*TASK ITEM*: Your response should be the complete listing, returned exactly as written.

[[ DATA open ]]
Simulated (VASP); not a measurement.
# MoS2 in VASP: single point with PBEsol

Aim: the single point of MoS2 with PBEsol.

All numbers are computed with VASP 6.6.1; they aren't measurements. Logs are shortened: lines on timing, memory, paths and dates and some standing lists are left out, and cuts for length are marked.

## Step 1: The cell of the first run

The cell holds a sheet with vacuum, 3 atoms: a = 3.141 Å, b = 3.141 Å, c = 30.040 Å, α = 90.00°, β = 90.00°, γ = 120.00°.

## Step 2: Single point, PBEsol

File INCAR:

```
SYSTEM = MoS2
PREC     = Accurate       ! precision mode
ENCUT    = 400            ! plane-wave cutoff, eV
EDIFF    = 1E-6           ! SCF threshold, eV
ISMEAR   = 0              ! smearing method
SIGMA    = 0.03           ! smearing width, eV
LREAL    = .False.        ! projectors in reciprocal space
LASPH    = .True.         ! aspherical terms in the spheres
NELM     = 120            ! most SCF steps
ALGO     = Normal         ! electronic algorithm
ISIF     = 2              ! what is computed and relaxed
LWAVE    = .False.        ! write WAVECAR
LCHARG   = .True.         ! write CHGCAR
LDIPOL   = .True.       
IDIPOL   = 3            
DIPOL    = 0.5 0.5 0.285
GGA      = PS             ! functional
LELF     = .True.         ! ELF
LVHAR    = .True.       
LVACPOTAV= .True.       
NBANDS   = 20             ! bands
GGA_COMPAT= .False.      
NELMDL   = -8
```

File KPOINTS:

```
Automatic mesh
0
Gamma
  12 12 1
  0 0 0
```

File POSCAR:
[[ DATA closed ]]

*EXERCISE SOLUTION*:
Simulated (VASP); not a measurement.
# MoS2 in VASP: single point with PBEsol

Aim: the single point of MoS2 with PBEsol.

All numbers are computed with VASP 6.6.1; they aren't measurements. Logs are shortened: lines on timing, memory, paths and dates and some standing lists are left out, and cuts for length are marked.

## Step 1: The cell of the first run

The cell holds a sheet with vacuum, 3 atoms: a = 3.141 Å, b = 3.141 Å, c = 30.040 Å, α = 90.00°, β = 90.00°, γ = 120.00°.

## Step 2: Single point, PBEsol

File INCAR:

```
SYSTEM = MoS2
PREC     = Accurate       ! precision mode
ENCUT    = 400            ! plane-wave cutoff, eV
EDIFF    = 1E-6           ! SCF threshold, eV
ISMEAR   = 0              ! smearing method
SIGMA    = 0.03           ! smearing width, eV
LREAL    = .False.        ! projectors in reciprocal space
LASPH    = .True.         ! aspherical terms in the spheres
NELM     = 120            ! most SCF steps
ALGO     = Normal         ! electronic algorithm
ISIF     = 2              ! what is computed and relaxed
LWAVE    = .False.        ! write WAVECAR
LCHARG   = .True.         ! write CHGCAR
LDIPOL   = .True.       
IDIPOL   = 3            
DIPOL    = 0.5 0.5 0.285
GGA      = PS             ! functional
LELF     = .True.         ! ELF
LVHAR    = .True.       
LVACPOTAV= .True.       
NBANDS   = 20             ! bands
GGA_COMPAT= .False.      
NELMDL   = -8
```

File KPOINTS:

```
Automatic mesh
0
Gamma
  12 12 1
  0 0 0
```

File POSCAR:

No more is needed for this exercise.